--- Records supplied Enclosed Below ---

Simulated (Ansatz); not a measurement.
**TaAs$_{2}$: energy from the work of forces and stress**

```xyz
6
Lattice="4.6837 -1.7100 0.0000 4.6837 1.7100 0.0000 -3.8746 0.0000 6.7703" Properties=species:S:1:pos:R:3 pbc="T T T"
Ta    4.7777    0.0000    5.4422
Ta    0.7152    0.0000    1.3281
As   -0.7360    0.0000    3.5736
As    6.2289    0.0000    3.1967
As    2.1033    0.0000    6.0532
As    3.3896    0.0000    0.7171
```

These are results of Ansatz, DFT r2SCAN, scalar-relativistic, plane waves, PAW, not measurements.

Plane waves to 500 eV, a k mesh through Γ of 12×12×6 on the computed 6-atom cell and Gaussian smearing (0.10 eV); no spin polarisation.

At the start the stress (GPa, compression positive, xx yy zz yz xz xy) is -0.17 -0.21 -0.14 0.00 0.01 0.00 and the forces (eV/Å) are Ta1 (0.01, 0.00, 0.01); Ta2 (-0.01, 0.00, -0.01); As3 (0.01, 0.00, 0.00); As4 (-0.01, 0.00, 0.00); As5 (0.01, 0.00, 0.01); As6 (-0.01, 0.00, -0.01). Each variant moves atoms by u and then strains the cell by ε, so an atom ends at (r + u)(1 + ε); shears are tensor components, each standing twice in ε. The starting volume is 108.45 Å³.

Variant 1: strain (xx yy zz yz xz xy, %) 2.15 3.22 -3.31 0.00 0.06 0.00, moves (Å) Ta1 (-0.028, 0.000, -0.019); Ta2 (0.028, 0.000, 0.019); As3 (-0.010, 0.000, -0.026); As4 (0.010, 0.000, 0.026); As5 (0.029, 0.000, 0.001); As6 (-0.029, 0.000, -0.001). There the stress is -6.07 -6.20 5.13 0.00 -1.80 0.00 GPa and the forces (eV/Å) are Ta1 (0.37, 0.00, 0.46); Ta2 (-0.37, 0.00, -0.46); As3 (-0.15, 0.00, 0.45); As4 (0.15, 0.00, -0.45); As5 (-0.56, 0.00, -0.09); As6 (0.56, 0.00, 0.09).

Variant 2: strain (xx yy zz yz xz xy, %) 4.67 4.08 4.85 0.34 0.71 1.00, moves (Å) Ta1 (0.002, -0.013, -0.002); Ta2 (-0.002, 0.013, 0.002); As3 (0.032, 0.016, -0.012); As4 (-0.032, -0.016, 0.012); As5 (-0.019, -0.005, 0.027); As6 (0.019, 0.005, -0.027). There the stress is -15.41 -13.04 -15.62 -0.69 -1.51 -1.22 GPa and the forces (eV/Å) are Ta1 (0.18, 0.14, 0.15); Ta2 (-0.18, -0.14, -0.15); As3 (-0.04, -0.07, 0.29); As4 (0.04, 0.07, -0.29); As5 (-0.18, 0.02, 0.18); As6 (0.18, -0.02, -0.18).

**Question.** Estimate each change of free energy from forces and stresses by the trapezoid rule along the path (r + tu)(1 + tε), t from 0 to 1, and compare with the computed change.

--- End of Enclosed Records supplied ---

Activity.
Output the listing verbatim through the "These are results" line.

Response.
Simulated (Ansatz); not a measurement.
**TaAs$_{2}$: energy from the work of forces and stress**

```xyz
6
Lattice="4.6837 -1.7100 0.0000 4.6837 1.7100 0.0000 -3.8746 0.0000 6.7703" Properties=species:S:1:pos:R:3 pbc="T T T"
Ta    4.7777    0.0000    5.4422
Ta    0.7152    0.0000    1.3281
As   -0.7360    0.0000    3.5736
As    6.2289    0.0000    3.1967
As    2.1033    0.0000    6.0532
As    3.3896    0.0000    0.7171
```

These are results of Ansatz, DFT r2SCAN, scalar-relativistic, plane waves, PAW, not measurements.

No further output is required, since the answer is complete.